Records provided =>
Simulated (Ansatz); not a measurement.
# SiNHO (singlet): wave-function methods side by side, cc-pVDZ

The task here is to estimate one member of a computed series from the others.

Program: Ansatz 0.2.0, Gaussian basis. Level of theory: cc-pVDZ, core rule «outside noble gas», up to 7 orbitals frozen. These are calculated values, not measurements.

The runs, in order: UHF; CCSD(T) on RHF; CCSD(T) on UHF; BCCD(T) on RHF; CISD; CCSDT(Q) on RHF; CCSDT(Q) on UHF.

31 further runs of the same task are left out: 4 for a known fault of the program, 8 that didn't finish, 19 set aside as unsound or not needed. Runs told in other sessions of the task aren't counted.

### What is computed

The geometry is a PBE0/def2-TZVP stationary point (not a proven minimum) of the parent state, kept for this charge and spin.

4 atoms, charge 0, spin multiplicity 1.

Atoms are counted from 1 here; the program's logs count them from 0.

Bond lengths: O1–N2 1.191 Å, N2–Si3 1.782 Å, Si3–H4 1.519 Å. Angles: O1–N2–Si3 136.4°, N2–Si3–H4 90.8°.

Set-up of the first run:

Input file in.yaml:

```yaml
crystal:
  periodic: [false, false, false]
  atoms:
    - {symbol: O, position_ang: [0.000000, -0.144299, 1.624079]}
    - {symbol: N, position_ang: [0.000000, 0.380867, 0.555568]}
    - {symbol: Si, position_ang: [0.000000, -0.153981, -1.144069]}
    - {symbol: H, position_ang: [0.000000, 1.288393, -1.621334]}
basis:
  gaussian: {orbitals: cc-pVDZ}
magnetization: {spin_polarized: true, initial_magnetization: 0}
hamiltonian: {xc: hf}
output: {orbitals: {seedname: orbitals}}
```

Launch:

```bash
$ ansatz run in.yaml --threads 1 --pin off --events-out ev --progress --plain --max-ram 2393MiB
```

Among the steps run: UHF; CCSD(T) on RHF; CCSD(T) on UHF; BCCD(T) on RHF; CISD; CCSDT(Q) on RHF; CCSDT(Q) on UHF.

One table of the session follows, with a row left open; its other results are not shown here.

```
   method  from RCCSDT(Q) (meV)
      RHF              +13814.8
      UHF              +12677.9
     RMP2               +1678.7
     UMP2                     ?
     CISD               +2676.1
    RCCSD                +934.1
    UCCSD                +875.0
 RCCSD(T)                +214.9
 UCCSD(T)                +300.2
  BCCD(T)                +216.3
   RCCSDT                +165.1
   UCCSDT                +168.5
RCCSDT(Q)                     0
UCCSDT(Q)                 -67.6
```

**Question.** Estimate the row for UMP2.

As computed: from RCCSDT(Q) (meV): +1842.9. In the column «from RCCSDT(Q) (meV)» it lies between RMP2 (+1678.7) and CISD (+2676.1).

Brief =>
Reproduce, exactly as they stand in the data above, the lines from the one that holds "Among the steps" to the one that holds "row for UMP2.", inclusive.

Written response =>
Among the steps run: UHF; CCSD(T) on RHF; CCSD(T) on UHF; BCCD(T) on RHF; CISD; CCSDT(Q) on RHF; CCSDT(Q) on UHF.

One table of the session follows, with a row left open; its other results are not shown here.

```
   method  from RCCSDT(Q) (meV)
      RHF              +13814.8
      UHF              +12677.9
     RMP2               +1678.7
     UMP2                     ?
     CISD               +2676.1
    RCCSD                +934.1
    UCCSD                +875.0
 RCCSD(T)                +214.9
 UCCSD(T)                +300.2
  BCCD(T)                +216.3
   RCCSDT                +165.1
   UCCSDT                +168.5
RCCSDT(Q)                     0
UCCSDT(Q)                 -67.6
```

**Question.** Estimate the row for UMP2.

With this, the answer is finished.